## Action item
Please copy the material under this line exactly, keeping every line.

## The data
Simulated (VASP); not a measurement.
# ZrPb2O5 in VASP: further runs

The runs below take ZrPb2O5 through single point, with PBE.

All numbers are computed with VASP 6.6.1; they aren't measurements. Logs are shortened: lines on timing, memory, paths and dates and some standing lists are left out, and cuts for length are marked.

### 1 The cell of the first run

## Response area
Simulated (VASP); not a measurement.
# ZrPb2O5 in VASP: further runs

The runs below take ZrPb2O5 through single point, with PBE.

All numbers are computed with VASP 6.6.1; they aren't measurements. Logs are shortened: lines on timing, memory, paths and dates and some standing lists are left out, and cuts for length are marked.

### 1 The cell of the first run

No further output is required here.